> **Work instruction**: Below is the data. Give it again, complete and exact.

------------
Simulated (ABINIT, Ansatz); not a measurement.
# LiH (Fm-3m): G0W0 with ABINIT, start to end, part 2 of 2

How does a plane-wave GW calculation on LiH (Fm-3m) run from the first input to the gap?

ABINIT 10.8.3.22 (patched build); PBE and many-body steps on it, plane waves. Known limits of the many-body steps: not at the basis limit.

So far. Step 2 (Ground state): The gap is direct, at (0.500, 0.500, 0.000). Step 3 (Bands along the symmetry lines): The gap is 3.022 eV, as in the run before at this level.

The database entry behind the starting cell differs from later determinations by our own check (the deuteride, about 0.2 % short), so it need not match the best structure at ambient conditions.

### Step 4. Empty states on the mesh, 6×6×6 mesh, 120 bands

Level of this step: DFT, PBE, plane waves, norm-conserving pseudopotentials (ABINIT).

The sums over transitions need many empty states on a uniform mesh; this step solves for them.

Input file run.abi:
------------

> **Task response**:
Simulated (ABINIT, Ansatz); not a measurement.
# LiH (Fm-3m): G0W0 with ABINIT, start to end, part 2 of 2

How does a plane-wave GW calculation on LiH (Fm-3m) run from the first input to the gap?

ABINIT 10.8.3.22 (patched build); PBE and many-body steps on it, plane waves. Known limits of the many-body steps: not at the basis limit.

So far. Step 2 (Ground state): The gap is direct, at (0.500, 0.500, 0.000). Step 3 (Bands along the symmetry lines): The gap is 3.022 eV, as in the run before at this level.

The database entry behind the starting cell differs from later determinations by our own check (the deuteride, about 0.2 % short), so it need not match the best structure at ambient conditions.

### Step 4. Empty states on the mesh, 6×6×6 mesh, 120 bands

Level of this step: DFT, PBE, plane waves, norm-conserving pseudopotentials (ABINIT).

The sums over transitions need many empty states on a uniform mesh; this step solves for them.

Input file run.abi:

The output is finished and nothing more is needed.